◆ **WORK ORDER**
Each entry needs to be copied exactly, with nothing left out.

◆ **DATA FOR ANALYSIS**
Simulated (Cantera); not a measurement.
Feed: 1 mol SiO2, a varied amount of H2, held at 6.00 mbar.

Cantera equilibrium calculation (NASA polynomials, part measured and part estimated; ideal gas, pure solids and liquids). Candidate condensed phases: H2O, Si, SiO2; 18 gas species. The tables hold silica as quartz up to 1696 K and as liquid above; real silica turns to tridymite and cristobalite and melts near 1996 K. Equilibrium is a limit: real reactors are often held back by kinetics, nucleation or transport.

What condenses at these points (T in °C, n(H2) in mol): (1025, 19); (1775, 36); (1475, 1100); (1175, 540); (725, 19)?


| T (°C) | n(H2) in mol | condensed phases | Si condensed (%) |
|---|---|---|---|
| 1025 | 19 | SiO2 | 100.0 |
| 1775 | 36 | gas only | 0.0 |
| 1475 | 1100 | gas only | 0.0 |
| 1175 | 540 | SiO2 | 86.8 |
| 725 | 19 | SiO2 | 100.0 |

◆ **TASK ANSWER**
Simulated (Cantera); not a measurement.
Feed: 1 mol SiO2, a varied amount of H2, held at 6.00 mbar.

Cantera equilibrium calculation (NASA polynomials, part measured and part estimated; ideal gas, pure solids and liquids). Candidate condensed phases: H2O, Si, SiO2; 18 gas species. The tables hold silica as quartz up to 1696 K and as liquid above; real silica turns to tridymite and cristobalite and melts near 1996 K. Equilibrium is a limit: real reactors are often held back by kinetics, nucleation or transport.

What condenses at these points (T in °C, n(H2) in mol): (1025, 19); (1775, 36); (1475, 1100); (1175, 540); (725, 19)?


| T (°C) | n(H2) in mol | condensed phases | Si condensed (%) |
|---|---|---|---|
| 1025 | 19 | SiO2 | 100.0 |
| 1775 | 36 | gas only | 0.0 |
| 1475 | 1100 | gas only | 0.0 |
| 1175 | 540 | SiO2 | 86.8 |
| 725 | 19 | SiO2 | 100.0 |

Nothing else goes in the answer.